## INFORMATION SUPPLIED
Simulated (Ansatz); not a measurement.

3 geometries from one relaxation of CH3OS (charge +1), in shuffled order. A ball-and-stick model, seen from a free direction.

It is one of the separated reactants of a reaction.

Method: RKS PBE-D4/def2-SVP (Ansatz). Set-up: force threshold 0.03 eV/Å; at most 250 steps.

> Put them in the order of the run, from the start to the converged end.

## WORK ORDER
What you return should match every line above exactly.

## RESPONSE AREA
Simulated (Ansatz); not a measurement.

3 geometries from one relaxation of CH3OS (charge +1), in shuffled order. A ball-and-stick model, seen from a free direction.

It is one of the separated reactants of a reaction.

Method: RKS PBE-D4/def2-SVP (Ansatz). Set-up: force threshold 0.03 eV/Å; at most 250 steps.

> Put them in the order of the run, from the start to the converged end.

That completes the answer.